▶ Activity
What is needed is an exact transcription of every entry below.

▶ The data
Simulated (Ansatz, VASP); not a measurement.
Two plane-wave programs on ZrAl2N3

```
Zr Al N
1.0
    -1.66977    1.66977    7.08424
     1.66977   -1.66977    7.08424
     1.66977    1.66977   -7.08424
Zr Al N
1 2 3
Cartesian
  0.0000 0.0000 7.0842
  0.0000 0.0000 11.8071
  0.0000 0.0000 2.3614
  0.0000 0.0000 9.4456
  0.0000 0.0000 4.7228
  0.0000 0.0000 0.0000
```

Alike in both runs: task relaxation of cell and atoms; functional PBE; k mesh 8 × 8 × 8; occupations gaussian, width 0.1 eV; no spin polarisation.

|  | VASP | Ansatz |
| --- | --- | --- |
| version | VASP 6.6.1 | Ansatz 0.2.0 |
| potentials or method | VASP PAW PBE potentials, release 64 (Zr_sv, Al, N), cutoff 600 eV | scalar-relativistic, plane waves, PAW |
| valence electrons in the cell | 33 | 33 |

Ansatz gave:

▶ Task output
Simulated (Ansatz, VASP); not a measurement.
Two plane-wave programs on ZrAl2N3

```
Zr Al N
1.0
    -1.66977    1.66977    7.08424
     1.66977   -1.66977    7.08424
     1.66977    1.66977   -7.08424
Zr Al N
1 2 3
Cartesian
  0.0000 0.0000 7.0842
  0.0000 0.0000 11.8071
  0.0000 0.0000 2.3614
  0.0000 0.0000 9.4456
  0.0000 0.0000 4.7228
  0.0000 0.0000 0.0000
```

Alike in both runs: task relaxation of cell and atoms; functional PBE; k mesh 8 × 8 × 8; occupations gaussian, width 0.1 eV; no spin polarisation.

|  | VASP | Ansatz |
| --- | --- | --- |
| version | VASP 6.6.1 | Ansatz 0.2.0 |
| potentials or method | VASP PAW PBE potentials, release 64 (Zr_sv, Al, N), cutoff 600 eV | scalar-relativistic, plane waves, PAW |
| valence electrons in the cell | 33 | 33 |

Ansatz gave:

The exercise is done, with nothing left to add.